= = = =

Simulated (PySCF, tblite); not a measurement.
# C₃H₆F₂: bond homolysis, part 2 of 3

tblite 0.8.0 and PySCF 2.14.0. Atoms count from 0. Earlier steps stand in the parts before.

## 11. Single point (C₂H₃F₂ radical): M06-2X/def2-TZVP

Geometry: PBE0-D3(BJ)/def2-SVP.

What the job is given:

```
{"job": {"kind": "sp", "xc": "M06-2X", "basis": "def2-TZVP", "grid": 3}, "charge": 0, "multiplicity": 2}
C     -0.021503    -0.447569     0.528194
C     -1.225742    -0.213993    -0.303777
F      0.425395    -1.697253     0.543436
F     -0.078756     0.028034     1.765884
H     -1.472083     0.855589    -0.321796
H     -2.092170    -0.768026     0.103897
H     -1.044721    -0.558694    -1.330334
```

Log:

= = = =

→ Assigned task
Once you have read the records above, please copy them out exactly.

→ Exercise response
Simulated (PySCF, tblite); not a measurement.
# C₃H₆F₂: bond homolysis, part 2 of 3

tblite 0.8.0 and PySCF 2.14.0. Atoms count from 0. Earlier steps stand in the parts before.

## 11. Single point (C₂H₃F₂ radical): M06-2X/def2-TZVP

Geometry: PBE0-D3(BJ)/def2-SVP.

What the job is given:

```
{"job": {"kind": "sp", "xc": "M06-2X", "basis": "def2-TZVP", "grid": 3}, "charge": 0, "multiplicity": 2}
C     -0.021503    -0.447569     0.528194
C     -1.225742    -0.213993    -0.303777
F      0.425395    -1.697253     0.543436
F     -0.078756     0.028034     1.765884
H     -1.472083     0.855589    -0.321796
H     -2.092170    -0.768026     0.103897
H     -1.044721    -0.558694    -1.330334
```

Log:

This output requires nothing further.